+++

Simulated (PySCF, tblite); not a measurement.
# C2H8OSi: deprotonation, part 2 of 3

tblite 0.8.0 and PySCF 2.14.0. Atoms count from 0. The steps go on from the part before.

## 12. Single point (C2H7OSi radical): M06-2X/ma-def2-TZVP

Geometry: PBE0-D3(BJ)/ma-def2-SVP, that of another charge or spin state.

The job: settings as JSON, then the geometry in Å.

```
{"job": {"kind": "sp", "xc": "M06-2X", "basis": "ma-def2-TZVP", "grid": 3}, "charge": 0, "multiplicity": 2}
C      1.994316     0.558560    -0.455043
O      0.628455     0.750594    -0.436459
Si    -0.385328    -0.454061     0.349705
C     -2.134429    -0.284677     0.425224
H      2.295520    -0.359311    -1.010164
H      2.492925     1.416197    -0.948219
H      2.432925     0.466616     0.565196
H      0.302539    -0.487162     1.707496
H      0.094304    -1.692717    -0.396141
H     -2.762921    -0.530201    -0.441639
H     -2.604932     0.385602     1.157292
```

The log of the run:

+++

Repeat the material in full. Change nothing.

# RESULT
Simulated (PySCF, tblite); not a measurement.
# C2H8OSi: deprotonation, part 2 of 3

tblite 0.8.0 and PySCF 2.14.0. Atoms count from 0. The steps go on from the part before.

## 12. Single point (C2H7OSi radical): M06-2X/ma-def2-TZVP

Geometry: PBE0-D3(BJ)/ma-def2-SVP, that of another charge or spin state.

The job: settings as JSON, then the geometry in Å.

```
{"job": {"kind": "sp", "xc": "M06-2X", "basis": "ma-def2-TZVP", "grid": 3}, "charge": 0, "multiplicity": 2}
C      1.994316     0.558560    -0.455043
O      0.628455     0.750594    -0.436459
Si    -0.385328    -0.454061     0.349705
C     -2.134429    -0.284677     0.425224
H      2.295520    -0.359311    -1.010164
H      2.492925     1.416197    -0.948219
H      2.432925     0.466616     0.565196
H      0.302539    -0.487162     1.707496
H      0.094304    -1.692717    -0.396141
H     -2.762921    -0.530201    -0.441639
H     -2.604932     0.385602     1.157292
```

The log of the run:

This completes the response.